RECORD SET: Begin
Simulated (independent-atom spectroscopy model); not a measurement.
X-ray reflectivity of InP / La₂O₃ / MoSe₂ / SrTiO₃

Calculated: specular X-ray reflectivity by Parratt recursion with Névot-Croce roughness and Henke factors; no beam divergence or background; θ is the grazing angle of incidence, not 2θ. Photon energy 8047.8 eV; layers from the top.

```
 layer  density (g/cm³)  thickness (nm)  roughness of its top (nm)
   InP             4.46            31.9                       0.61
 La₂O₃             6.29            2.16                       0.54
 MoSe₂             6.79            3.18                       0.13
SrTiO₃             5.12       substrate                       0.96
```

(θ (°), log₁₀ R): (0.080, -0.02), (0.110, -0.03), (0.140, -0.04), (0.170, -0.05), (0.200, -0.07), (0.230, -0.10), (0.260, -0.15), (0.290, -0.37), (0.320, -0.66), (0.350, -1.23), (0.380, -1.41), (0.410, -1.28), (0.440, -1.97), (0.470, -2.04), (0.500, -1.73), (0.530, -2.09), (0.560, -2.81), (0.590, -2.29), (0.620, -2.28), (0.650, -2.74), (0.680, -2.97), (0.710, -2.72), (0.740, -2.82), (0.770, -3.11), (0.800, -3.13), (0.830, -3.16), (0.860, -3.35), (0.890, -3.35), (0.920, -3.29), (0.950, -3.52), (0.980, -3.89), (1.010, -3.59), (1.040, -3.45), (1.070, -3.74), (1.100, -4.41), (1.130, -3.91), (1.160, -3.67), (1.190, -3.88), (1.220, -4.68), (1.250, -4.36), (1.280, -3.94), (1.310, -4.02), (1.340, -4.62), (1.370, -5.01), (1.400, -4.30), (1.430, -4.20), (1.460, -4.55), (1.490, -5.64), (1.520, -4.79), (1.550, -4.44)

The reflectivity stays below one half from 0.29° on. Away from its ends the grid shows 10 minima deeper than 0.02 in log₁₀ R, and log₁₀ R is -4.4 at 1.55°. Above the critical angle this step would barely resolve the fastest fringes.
RECORD SET: End

Begin with the first line of the records and finish with the line containing "X-ray reflectivity of". Reproduce those lines exactly, both ends included, and nothing else.

• [WRITTEN REPLY]:
Simulated (independent-atom spectroscopy model); not a measurement.
X-ray reflectivity of InP / La₂O₃ / MoSe₂ / SrTiO₃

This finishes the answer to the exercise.